### [Provided material]
***

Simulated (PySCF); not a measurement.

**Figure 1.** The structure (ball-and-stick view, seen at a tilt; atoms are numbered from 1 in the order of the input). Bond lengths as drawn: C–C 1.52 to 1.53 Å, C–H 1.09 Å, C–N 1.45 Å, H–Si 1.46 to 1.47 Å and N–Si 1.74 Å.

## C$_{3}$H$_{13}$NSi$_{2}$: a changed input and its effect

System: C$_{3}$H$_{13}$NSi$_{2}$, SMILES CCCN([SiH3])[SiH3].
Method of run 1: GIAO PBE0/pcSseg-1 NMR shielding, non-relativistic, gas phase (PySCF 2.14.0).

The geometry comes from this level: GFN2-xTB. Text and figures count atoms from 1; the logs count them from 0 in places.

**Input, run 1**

***

### [Brief]
Beginning at the line with "and its effect" and stopping after the line with "The geometry comes", please write out every line of the data above exactly and nothing else.

### [Answer area]
## C$_{3}$H$_{13}$NSi$_{2}$: a changed input and its effect

System: C$_{3}$H$_{13}$NSi$_{2}$, SMILES CCCN([SiH3])[SiH3].
Method of run 1: GIAO PBE0/pcSseg-1 NMR shielding, non-relativistic, gas phase (PySCF 2.14.0).

The geometry comes from this level: GFN2-xTB. Text and figures count atoms from 1; the logs count them from 0 in places.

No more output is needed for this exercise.